# The data
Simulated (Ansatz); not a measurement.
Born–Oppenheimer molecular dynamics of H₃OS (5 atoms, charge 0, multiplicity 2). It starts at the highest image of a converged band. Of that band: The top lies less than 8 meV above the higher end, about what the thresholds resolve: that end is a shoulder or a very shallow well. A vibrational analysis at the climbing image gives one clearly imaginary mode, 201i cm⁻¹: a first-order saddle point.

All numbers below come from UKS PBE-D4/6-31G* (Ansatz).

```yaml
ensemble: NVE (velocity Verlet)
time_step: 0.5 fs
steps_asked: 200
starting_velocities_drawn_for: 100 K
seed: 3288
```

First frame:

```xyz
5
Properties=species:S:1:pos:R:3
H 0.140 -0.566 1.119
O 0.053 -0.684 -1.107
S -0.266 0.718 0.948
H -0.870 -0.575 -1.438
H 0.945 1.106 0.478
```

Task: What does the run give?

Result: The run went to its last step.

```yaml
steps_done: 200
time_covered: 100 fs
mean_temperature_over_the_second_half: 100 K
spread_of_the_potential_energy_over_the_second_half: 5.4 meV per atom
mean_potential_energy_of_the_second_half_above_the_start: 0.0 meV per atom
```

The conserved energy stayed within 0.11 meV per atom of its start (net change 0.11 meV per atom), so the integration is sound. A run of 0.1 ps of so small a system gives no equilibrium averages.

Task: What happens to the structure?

# Brief
Transcribe the records from their first line. Stop after the line with "The conserved energy", including it.

# Answer space
Simulated (Ansatz); not a measurement.
Born–Oppenheimer molecular dynamics of H₃OS (5 atoms, charge 0, multiplicity 2). It starts at the highest image of a converged band. Of that band: The top lies less than 8 meV above the higher end, about what the thresholds resolve: that end is a shoulder or a very shallow well. A vibrational analysis at the climbing image gives one clearly imaginary mode, 201i cm⁻¹: a first-order saddle point.

All numbers below come from UKS PBE-D4/6-31G* (Ansatz).

```yaml
ensemble: NVE (velocity Verlet)
time_step: 0.5 fs
steps_asked: 200
starting_velocities_drawn_for: 100 K
seed: 3288
```

First frame:

```xyz
5
Properties=species:S:1:pos:R:3
H 0.140 -0.566 1.119
O 0.053 -0.684 -1.107
S -0.266 0.718 0.948
H -0.870 -0.575 -1.438
H 0.945 1.106 0.478
```

Task: What does the run give?

Result: The run went to its last step.

```yaml
steps_done: 200
time_covered: 100 fs
mean_temperature_over_the_second_half: 100 K
spread_of_the_potential_energy_over_the_second_half: 5.4 meV per atom
mean_potential_energy_of_the_second_half_above_the_start: 0.0 meV per atom
```

The conserved energy stayed within 0.11 meV per atom of its start (net change 0.11 meV per atom), so the integration is sound. A run of 0.1 ps of so small a system gives no equilibrium averages.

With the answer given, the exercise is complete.